WORK REQUEST. Please quote exactly the lines below from the line containing "Alike in both" to the line containing "Ansatz relaxed the", both lines included, and nothing else.

DATA FOR ANALYSIS.
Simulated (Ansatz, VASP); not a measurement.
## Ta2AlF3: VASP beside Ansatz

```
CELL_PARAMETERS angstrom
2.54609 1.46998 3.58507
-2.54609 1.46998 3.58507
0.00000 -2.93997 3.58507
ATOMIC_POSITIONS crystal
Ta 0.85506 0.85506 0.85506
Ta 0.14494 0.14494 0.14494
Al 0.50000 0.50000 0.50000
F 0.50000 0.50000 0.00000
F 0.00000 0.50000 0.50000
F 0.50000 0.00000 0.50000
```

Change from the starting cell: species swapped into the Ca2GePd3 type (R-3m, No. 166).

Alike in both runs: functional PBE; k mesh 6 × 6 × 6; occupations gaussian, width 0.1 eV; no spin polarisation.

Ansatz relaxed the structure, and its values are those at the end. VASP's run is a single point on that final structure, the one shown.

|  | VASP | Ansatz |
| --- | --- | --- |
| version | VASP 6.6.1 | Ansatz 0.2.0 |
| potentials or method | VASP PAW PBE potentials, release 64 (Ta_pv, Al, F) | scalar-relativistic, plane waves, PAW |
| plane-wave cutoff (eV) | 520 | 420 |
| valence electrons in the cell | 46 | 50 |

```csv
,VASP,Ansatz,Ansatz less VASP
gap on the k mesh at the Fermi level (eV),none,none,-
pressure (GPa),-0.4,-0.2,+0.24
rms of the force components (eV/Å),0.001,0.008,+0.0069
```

EXERCISE OUTPUT.
Alike in both runs: functional PBE; k mesh 6 × 6 × 6; occupations gaussian, width 0.1 eV; no spin polarisation.

Ansatz relaxed the structure, and its values are those at the end. VASP's run is a single point on that final structure, the one shown.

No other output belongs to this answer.